> [WORK ORDER]: Output the data below line for line, exactly, up to and including the line where "Level of theory: DFT" appears.

=== Begin Enclosure ===
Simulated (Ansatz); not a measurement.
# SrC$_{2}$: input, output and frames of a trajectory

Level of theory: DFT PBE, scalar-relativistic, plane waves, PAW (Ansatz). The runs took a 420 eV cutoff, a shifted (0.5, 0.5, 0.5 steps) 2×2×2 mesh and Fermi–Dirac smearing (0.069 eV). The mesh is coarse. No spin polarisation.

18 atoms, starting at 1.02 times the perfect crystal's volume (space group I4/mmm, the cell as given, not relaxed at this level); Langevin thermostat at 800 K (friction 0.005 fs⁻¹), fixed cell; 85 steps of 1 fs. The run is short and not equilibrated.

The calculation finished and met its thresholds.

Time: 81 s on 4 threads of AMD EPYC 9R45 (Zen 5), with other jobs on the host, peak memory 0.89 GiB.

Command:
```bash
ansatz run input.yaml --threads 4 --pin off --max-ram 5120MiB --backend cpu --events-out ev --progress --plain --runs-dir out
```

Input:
=== End Enclosure ===

> [RESULT]:
Simulated (Ansatz); not a measurement.
# SrC$_{2}$: input, output and frames of a trajectory

Level of theory: DFT PBE, scalar-relativistic, plane waves, PAW (Ansatz). The runs took a 420 eV cutoff, a shifted (0.5, 0.5, 0.5 steps) 2×2×2 mesh and Fermi–Dirac smearing (0.069 eV). The mesh is coarse. No spin polarisation.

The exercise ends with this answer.